**Work order:** Starting at the top of the entries, restate word for word each line up to and including the one with "Quantum ESPRESSO 7.5".

*** Opening Given entries ***

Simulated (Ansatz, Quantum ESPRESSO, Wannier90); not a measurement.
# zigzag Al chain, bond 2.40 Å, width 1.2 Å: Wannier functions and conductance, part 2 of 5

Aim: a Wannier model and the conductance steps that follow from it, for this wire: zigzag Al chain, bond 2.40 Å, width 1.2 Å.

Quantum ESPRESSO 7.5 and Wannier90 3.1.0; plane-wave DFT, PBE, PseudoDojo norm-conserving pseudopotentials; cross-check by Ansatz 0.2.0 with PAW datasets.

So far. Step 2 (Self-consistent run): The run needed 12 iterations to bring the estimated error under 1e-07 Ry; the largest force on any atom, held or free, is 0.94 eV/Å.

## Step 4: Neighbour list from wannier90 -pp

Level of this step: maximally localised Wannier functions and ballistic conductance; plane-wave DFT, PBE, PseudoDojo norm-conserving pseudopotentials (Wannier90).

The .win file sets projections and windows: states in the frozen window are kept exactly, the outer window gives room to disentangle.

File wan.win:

*** Closing Given entries ***

**Result:**
Simulated (Ansatz, Quantum ESPRESSO, Wannier90); not a measurement.
# zigzag Al chain, bond 2.40 Å, width 1.2 Å: Wannier functions and conductance, part 2 of 5

Aim: a Wannier model and the conductance steps that follow from it, for this wire: zigzag Al chain, bond 2.40 Å, width 1.2 Å.

Quantum ESPRESSO 7.5 and Wannier90 3.1.0; plane-wave DFT, PBE, PseudoDojo norm-conserving pseudopotentials; cross-check by Ansatz 0.2.0 with PAW datasets.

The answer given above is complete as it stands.